──────── Information provided
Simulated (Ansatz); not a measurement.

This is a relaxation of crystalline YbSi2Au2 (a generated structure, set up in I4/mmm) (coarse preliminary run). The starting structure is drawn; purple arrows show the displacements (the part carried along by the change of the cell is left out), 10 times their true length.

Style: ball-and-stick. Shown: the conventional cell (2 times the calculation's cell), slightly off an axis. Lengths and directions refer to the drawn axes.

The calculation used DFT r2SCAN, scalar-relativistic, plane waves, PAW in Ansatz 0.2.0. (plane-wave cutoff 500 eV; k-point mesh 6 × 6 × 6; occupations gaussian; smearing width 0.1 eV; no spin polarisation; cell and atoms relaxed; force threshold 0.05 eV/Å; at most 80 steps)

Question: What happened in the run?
────────────────

» Action item:
All that is wanted is a faithful reproduction of the line above with "This is a relaxation", the line with "Style: ball-and-stick. Shown: the", and every line in between.

» Written answer:
This is a relaxation of crystalline YbSi2Au2 (a generated structure, set up in I4/mmm) (coarse preliminary run). The starting structure is drawn; purple arrows show the displacements (the part carried along by the change of the cell is left out), 10 times their true length.

Style: ball-and-stick. Shown: the conventional cell (2 times the calculation's cell), slightly off an axis. Lengths and directions refer to the drawn axes.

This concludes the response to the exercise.